Brief:
Each record must reappear in the answer exactly as it is written.

*** Opening of Data under study ***

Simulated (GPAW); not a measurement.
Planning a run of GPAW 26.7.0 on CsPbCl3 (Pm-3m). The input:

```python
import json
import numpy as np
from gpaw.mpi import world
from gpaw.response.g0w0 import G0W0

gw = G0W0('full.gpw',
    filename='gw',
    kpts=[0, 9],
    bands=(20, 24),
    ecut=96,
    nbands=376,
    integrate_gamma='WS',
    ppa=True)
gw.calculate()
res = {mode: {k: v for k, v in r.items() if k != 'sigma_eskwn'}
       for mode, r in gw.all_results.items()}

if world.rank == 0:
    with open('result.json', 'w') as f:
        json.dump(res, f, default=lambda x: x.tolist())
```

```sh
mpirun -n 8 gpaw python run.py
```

*** Close of Data under study ***

Response:
Simulated (GPAW); not a measurement.
Planning a run of GPAW 26.7.0 on CsPbCl3 (Pm-3m). The input:

```python
import json
import numpy as np
from gpaw.mpi import world
from gpaw.response.g0w0 import G0W0

gw = G0W0('full.gpw',
    filename='gw',
    kpts=[0, 9],
    bands=(20, 24),
    ecut=96,
    nbands=376,
    integrate_gamma='WS',
    ppa=True)
gw.calculate()
res = {mode: {k: v for k, v in r.items() if k != 'sigma_eskwn'}
       for mode, r in gw.all_results.items()}

if world.rank == 0:
    with open('result.json', 'w') as f:
        json.dump(res, f, default=lambda x: x.tolist())
```

```sh
mpirun -n 8 gpaw python run.py
```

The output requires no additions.